Material shown
==*==

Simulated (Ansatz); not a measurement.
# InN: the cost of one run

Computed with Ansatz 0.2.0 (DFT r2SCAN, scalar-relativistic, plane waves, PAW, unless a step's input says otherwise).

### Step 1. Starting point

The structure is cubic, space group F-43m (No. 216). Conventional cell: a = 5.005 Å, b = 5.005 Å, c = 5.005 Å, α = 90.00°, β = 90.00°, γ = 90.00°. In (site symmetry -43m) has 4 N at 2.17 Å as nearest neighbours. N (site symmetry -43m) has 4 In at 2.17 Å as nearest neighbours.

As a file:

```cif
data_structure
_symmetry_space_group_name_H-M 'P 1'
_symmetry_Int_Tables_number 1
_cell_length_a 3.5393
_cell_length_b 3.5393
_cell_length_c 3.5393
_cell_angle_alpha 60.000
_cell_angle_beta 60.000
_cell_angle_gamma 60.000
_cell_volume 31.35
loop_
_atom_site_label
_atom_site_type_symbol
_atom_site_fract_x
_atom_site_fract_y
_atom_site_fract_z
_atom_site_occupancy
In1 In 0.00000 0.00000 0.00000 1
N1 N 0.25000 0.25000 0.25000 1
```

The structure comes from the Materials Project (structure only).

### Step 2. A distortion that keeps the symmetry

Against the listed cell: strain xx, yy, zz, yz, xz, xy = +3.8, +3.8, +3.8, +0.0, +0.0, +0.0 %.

==*==

Assigned task
Return all the lines shown above, word for word.

Response
Simulated (Ansatz); not a measurement.
# InN: the cost of one run

Computed with Ansatz 0.2.0 (DFT r2SCAN, scalar-relativistic, plane waves, PAW, unless a step's input says otherwise).

### Step 1. Starting point

The structure is cubic, space group F-43m (No. 216). Conventional cell: a = 5.005 Å, b = 5.005 Å, c = 5.005 Å, α = 90.00°, β = 90.00°, γ = 90.00°. In (site symmetry -43m) has 4 N at 2.17 Å as nearest neighbours. N (site symmetry -43m) has 4 In at 2.17 Å as nearest neighbours.

As a file:

```cif
data_structure
_symmetry_space_group_name_H-M 'P 1'
_symmetry_Int_Tables_number 1
_cell_length_a 3.5393
_cell_length_b 3.5393
_cell_length_c 3.5393
_cell_angle_alpha 60.000
_cell_angle_beta 60.000
_cell_angle_gamma 60.000
_cell_volume 31.35
loop_
_atom_site_label
_atom_site_type_symbol
_atom_site_fract_x
_atom_site_fract_y
_atom_site_fract_z
_atom_site_occupancy
In1 In 0.00000 0.00000 0.00000 1
N1 N 0.25000 0.25000 0.25000 1
```

The structure comes from the Materials Project (structure only).

### Step 2. A distortion that keeps the symmetry

Against the listed cell: strain xx, yy, zz, yz, xz, xy = +3.8, +3.8, +3.8, +0.0, +0.0, +0.0 %.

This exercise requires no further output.